*Work task:* Word for word, the records below are to be set down again.

*Information provided:*
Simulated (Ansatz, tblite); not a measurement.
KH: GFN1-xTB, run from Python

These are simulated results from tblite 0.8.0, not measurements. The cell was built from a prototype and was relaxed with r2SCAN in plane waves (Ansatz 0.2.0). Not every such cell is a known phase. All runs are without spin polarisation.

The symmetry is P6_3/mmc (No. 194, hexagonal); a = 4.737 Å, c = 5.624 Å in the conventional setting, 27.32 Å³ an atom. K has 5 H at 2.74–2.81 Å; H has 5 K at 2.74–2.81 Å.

*Exercise response:*
Simulated (Ansatz, tblite); not a measurement.
KH: GFN1-xTB, run from Python

These are simulated results from tblite 0.8.0, not measurements. The cell was built from a prototype and was relaxed with r2SCAN in plane waves (Ansatz 0.2.0). Not every such cell is a known phase. All runs are without spin polarisation.

The symmetry is P6_3/mmc (No. 194, hexagonal); a = 4.737 Å, c = 5.624 Å in the conventional setting, 27.32 Å³ an atom. K has 5 H at 2.74–2.81 Å; H has 5 K at 2.74–2.81 Å.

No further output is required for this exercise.